— Work request —
Could you return all of the listing below exactly, please?

— Supplied entries —
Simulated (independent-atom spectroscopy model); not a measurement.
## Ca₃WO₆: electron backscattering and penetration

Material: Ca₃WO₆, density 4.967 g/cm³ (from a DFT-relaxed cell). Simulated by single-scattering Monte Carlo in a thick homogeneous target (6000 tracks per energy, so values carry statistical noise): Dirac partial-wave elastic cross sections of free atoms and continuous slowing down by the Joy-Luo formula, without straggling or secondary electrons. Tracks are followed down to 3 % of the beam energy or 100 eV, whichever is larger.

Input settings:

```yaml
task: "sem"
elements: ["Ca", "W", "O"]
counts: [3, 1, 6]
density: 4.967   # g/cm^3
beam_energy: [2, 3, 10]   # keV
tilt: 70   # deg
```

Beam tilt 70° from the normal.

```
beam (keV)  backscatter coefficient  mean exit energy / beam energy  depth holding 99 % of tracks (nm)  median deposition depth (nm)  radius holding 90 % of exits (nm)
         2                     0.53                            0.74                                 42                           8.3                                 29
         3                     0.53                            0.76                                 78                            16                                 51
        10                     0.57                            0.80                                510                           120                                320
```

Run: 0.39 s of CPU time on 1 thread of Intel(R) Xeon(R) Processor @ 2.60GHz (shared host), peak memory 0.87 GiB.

— Task response —
Simulated (independent-atom spectroscopy model); not a measurement.
## Ca₃WO₆: electron backscattering and penetration

Material: Ca₃WO₆, density 4.967 g/cm³ (from a DFT-relaxed cell). Simulated by single-scattering Monte Carlo in a thick homogeneous target (6000 tracks per energy, so values carry statistical noise): Dirac partial-wave elastic cross sections of free atoms and continuous slowing down by the Joy-Luo formula, without straggling or secondary electrons. Tracks are followed down to 3 % of the beam energy or 100 eV, whichever is larger.

Input settings:

```yaml
task: "sem"
elements: ["Ca", "W", "O"]
counts: [3, 1, 6]
density: 4.967   # g/cm^3
beam_energy: [2, 3, 10]   # keV
tilt: 70   # deg
```

Beam tilt 70° from the normal.

```
beam (keV)  backscatter coefficient  mean exit energy / beam energy  depth holding 99 % of tracks (nm)  median deposition depth (nm)  radius holding 90 % of exits (nm)
         2                     0.53                            0.74                                 42                           8.3                                 29
         3                     0.53                            0.76                                 78                            16                                 51
        10                     0.57                            0.80                                510                           120                                320
```

Run: 0.39 s of CPU time on 1 thread of Intel(R) Xeon(R) Processor @ 2.60GHz (shared host), peak memory 0.87 GiB.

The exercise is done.